> _Activity_: Of all the entries below, only the lines from the one with "Band gap: zero" up to and including the one with "is still zero." are to be duplicated exactly.

---------- Raw data ----------
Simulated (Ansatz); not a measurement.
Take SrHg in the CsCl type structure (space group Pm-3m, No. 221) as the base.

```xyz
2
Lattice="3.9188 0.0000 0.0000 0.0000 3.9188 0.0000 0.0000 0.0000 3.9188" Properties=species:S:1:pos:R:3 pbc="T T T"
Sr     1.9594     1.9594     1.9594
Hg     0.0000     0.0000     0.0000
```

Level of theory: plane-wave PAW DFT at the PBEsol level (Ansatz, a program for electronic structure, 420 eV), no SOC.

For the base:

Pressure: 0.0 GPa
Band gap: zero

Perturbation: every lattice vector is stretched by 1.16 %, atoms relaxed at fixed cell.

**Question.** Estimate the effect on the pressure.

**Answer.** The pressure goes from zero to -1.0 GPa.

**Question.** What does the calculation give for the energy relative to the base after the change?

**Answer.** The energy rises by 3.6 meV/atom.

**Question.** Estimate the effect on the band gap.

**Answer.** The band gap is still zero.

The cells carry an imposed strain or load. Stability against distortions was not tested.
----------

> _Task result_:
Band gap: zero

Perturbation: every lattice vector is stretched by 1.16 %, atoms relaxed at fixed cell.

**Question.** Estimate the effect on the pressure.

**Answer.** The pressure goes from zero to -1.0 GPa.

**Question.** What does the calculation give for the energy relative to the base after the change?

**Answer.** The energy rises by 3.6 meV/atom.

**Question.** Estimate the effect on the band gap.

**Answer.** The band gap is still zero.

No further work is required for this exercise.